▸ Work order: Return the lines below exactly, from the first one through the line that has "no spin polarisation". Leave out everything after it.

▸ Input data:
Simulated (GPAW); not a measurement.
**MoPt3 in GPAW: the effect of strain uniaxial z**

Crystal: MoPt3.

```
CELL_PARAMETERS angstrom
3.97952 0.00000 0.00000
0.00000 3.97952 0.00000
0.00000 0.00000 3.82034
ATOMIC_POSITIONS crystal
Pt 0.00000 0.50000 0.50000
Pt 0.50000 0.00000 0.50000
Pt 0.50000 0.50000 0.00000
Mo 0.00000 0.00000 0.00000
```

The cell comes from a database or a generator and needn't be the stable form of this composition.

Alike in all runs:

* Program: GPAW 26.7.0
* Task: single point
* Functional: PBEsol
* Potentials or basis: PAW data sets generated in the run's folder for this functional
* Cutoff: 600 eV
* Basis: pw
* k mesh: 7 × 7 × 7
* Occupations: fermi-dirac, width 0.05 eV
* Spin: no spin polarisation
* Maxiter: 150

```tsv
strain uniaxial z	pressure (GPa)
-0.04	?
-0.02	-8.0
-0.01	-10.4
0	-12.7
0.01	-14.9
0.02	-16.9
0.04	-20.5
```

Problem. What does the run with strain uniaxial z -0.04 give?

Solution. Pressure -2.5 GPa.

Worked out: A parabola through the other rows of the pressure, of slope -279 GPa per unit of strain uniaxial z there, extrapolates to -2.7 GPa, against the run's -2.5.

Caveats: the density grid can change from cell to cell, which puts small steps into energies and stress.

▸ Written response:
Simulated (GPAW); not a measurement.
**MoPt3 in GPAW: the effect of strain uniaxial z**

Crystal: MoPt3.

```
CELL_PARAMETERS angstrom
3.97952 0.00000 0.00000
0.00000 3.97952 0.00000
0.00000 0.00000 3.82034
ATOMIC_POSITIONS crystal
Pt 0.00000 0.50000 0.50000
Pt 0.50000 0.00000 0.50000
Pt 0.50000 0.50000 0.00000
Mo 0.00000 0.00000 0.00000
```

The cell comes from a database or a generator and needn't be the stable form of this composition.

Alike in all runs:

* Program: GPAW 26.7.0
* Task: single point
* Functional: PBEsol
* Potentials or basis: PAW data sets generated in the run's folder for this functional
* Cutoff: 600 eV
* Basis: pw
* k mesh: 7 × 7 × 7
* Occupations: fermi-dirac, width 0.05 eV
* Spin: no spin polarisation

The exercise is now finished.